━━━━━ Material supplied ━━━━━

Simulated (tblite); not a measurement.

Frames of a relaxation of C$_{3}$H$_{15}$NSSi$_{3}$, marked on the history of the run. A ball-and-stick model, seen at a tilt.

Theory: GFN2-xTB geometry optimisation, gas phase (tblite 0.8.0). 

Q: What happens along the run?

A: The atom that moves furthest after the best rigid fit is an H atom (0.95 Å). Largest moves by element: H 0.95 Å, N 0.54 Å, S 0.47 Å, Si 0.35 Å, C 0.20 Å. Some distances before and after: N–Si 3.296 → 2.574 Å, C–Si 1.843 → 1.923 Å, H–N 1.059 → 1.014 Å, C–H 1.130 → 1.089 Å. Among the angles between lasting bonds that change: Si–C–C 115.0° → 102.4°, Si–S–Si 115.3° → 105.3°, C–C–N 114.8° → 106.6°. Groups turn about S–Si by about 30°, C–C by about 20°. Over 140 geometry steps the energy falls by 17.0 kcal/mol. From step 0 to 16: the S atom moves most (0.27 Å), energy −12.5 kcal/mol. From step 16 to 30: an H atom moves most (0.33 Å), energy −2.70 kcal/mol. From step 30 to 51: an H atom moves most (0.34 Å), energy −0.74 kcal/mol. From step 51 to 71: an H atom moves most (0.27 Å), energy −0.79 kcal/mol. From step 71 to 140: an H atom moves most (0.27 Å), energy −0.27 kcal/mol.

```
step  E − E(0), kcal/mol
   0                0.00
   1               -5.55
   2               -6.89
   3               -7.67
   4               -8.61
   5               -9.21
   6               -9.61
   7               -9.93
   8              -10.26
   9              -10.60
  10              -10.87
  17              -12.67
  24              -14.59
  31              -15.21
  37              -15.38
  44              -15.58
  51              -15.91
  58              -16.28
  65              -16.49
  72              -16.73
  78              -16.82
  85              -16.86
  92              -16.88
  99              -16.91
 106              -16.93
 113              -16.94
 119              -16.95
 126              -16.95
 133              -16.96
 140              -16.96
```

━━━━━

-- Work item --
Of the lines above, retype only those from the line containing "Theory: GFN2-xTB geometry" through the line containing "Q: What happens along the run?", including both, exactly.

-- Answer space --
Theory: GFN2-xTB geometry optimisation, gas phase (tblite 0.8.0). 

Q: What happens along the run?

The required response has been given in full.